### Requirement
From the data below, please reproduce exactly everything from the line that contains "Note: the volume" down to the line that contains "Spin–orbit coupling is", with both ends included.

*** Begin section ***

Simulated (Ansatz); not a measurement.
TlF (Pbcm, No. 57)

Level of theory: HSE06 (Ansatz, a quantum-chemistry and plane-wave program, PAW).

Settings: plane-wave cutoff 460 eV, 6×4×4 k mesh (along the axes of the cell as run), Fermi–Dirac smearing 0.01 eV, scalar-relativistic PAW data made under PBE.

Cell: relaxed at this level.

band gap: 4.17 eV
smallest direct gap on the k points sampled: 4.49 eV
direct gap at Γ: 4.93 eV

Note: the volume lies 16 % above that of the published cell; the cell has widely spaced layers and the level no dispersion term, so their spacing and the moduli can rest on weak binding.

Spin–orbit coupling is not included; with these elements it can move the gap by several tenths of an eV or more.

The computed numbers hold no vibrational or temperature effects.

*** End section ***

### Answer section
Note: the volume lies 16 % above that of the published cell; the cell has widely spaced layers and the level no dispersion term, so their spacing and the moduli can rest on weak binding.

Spin–orbit coupling is not included; with these elements it can move the gap by several tenths of an eV or more.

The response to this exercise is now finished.